Start of Source information

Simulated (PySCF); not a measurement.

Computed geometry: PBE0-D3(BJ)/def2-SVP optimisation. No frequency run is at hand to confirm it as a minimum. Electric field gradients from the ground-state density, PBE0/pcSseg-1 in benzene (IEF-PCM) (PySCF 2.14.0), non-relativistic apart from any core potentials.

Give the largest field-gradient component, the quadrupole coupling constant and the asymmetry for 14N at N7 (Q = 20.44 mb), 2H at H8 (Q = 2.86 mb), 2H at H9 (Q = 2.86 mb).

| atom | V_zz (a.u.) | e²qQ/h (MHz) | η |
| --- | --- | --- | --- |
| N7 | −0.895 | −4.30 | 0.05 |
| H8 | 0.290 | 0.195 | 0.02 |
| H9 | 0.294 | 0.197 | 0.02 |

End of Source information

§ Assigned task: Would you return the entries exactly as they stand?

§ Task answer:
Simulated (PySCF); not a measurement.

Computed geometry: PBE0-D3(BJ)/def2-SVP optimisation. No frequency run is at hand to confirm it as a minimum. Electric field gradients from the ground-state density, PBE0/pcSseg-1 in benzene (IEF-PCM) (PySCF 2.14.0), non-relativistic apart from any core potentials.

Give the largest field-gradient component, the quadrupole coupling constant and the asymmetry for 14N at N7 (Q = 20.44 mb), 2H at H8 (Q = 2.86 mb), 2H at H9 (Q = 2.86 mb).

| atom | V_zz (a.u.) | e²qQ/h (MHz) | η |
| --- | --- | --- | --- |
| N7 | −0.895 | −4.30 | 0.05 |
| H8 | 0.290 | 0.195 | 0.02 |
| H9 | 0.294 | 0.197 | 0.02 |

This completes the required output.